▸ **Task item**:
Print the first line of the data below and every one after it, through the line containing "### Question", exactly as written.

▸ **Listed entries**:
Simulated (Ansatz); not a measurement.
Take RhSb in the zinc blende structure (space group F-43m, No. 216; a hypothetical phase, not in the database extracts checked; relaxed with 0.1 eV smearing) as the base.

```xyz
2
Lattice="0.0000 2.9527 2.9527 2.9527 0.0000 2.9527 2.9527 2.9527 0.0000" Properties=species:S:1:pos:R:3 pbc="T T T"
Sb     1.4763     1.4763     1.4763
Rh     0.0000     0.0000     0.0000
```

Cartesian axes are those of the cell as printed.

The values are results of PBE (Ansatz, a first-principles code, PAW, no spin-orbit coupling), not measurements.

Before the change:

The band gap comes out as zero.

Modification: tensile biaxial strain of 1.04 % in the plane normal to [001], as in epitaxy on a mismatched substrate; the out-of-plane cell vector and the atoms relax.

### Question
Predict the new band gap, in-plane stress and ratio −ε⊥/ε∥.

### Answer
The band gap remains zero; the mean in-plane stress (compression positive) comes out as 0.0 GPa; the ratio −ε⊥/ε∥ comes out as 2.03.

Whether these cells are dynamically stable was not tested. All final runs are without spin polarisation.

▸ **Response**:
Simulated (Ansatz); not a measurement.
Take RhSb in the zinc blende structure (space group F-43m, No. 216; a hypothetical phase, not in the database extracts checked; relaxed with 0.1 eV smearing) as the base.

```xyz
2
Lattice="0.0000 2.9527 2.9527 2.9527 0.0000 2.9527 2.9527 2.9527 0.0000" Properties=species:S:1:pos:R:3 pbc="T T T"
Sb     1.4763     1.4763     1.4763
Rh     0.0000     0.0000     0.0000
```

Cartesian axes are those of the cell as printed.

The values are results of PBE (Ansatz, a first-principles code, PAW, no spin-orbit coupling), not measurements.

Before the change:

The band gap comes out as zero.

Modification: tensile biaxial strain of 1.04 % in the plane normal to [001], as in epitaxy on a mismatched substrate; the out-of-plane cell vector and the atoms relax.

### Question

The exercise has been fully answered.